ASSIGNED TASK ▸ An identical copy of the records below is the expected result.

MATERIAL PROVIDED ▸
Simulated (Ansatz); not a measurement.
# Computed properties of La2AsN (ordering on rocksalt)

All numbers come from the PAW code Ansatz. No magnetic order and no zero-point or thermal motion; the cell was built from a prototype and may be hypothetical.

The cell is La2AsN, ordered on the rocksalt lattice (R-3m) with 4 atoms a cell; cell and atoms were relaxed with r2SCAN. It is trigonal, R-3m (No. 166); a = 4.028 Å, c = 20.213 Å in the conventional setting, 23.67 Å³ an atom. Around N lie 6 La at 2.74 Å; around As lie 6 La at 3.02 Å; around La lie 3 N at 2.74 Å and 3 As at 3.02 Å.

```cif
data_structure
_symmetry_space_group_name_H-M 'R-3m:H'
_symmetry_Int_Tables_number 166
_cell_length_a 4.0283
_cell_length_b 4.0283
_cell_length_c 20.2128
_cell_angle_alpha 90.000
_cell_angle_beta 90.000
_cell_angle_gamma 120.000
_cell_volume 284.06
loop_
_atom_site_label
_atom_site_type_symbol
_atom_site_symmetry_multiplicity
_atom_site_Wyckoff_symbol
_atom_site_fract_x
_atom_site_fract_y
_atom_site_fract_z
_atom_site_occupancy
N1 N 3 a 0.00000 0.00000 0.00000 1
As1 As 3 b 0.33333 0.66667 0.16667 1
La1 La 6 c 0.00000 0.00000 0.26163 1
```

PROBLEM SOLUTION ▸
Simulated (Ansatz); not a measurement.
# Computed properties of La2AsN (ordering on rocksalt)

All numbers come from the PAW code Ansatz. No magnetic order and no zero-point or thermal motion; the cell was built from a prototype and may be hypothetical.

The cell is La2AsN, ordered on the rocksalt lattice (R-3m) with 4 atoms a cell; cell and atoms were relaxed with r2SCAN. It is trigonal, R-3m (No. 166); a = 4.028 Å, c = 20.213 Å in the conventional setting, 23.67 Å³ an atom. Around N lie 6 La at 2.74 Å; around As lie 6 La at 3.02 Å; around La lie 3 N at 2.74 Å and 3 As at 3.02 Å.

```cif
data_structure
_symmetry_space_group_name_H-M 'R-3m:H'
_symmetry_Int_Tables_number 166
_cell_length_a 4.0283
_cell_length_b 4.0283
_cell_length_c 20.2128
_cell_angle_alpha 90.000
_cell_angle_beta 90.000
_cell_angle_gamma 120.000
_cell_volume 284.06
loop_
_atom_site_label
_atom_site_type_symbol
_atom_site_symmetry_multiplicity
_atom_site_Wyckoff_symbol
_atom_site_fract_x
_atom_site_fract_y
_atom_site_fract_z
_atom_site_occupancy
N1 N 3 a 0.00000 0.00000 0.00000 1
As1 As 3 b 0.33333 0.66667 0.16667 1
La1 La 6 c 0.00000 0.00000 0.26163 1
```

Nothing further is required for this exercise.